Below is a listing; repeat exactly the lines from the one containing "The axes are" to the one containing "1.000 | 0.000 |", both included.

▸ DATASET EXTRACT

╭──

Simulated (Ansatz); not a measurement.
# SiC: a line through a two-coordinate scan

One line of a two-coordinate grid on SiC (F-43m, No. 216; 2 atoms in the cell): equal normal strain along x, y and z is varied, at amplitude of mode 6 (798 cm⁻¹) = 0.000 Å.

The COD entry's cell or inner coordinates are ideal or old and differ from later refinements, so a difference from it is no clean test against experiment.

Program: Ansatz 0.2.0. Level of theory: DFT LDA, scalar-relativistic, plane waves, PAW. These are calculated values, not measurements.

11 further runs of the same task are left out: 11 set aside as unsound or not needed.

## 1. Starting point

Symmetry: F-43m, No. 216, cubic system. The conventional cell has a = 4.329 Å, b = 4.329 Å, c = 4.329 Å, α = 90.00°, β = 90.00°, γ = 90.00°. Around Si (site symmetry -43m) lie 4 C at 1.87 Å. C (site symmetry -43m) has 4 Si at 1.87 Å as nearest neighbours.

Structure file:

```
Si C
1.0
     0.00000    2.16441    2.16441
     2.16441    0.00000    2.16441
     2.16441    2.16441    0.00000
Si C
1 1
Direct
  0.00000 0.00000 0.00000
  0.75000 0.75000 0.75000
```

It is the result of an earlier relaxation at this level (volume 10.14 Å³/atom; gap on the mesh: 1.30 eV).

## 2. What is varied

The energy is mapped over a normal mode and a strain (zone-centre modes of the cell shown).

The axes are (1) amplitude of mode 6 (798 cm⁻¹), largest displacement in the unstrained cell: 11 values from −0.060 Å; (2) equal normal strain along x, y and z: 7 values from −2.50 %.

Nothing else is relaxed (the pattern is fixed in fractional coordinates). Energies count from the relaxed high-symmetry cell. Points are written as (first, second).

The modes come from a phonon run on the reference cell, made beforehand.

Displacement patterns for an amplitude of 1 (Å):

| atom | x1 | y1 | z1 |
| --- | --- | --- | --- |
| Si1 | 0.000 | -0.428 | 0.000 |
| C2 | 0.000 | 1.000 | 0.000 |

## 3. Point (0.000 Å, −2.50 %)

╰──

▸ TASK OUTPUT
The axes are (1) amplitude of mode 6 (798 cm⁻¹), largest displacement in the unstrained cell: 11 values from −0.060 Å; (2) equal normal strain along x, y and z: 7 values from −2.50 %.

Nothing else is relaxed (the pattern is fixed in fractional coordinates). Energies count from the relaxed high-symmetry cell. Points are written as (first, second).

The modes come from a phonon run on the reference cell, made beforehand.

Displacement patterns for an amplitude of 1 (Å):

| atom | x1 | y1 | z1 |
| --- | --- | --- | --- |
| Si1 | 0.000 | -0.428 | 0.000 |
| C2 | 0.000 | 1.000 | 0.000 |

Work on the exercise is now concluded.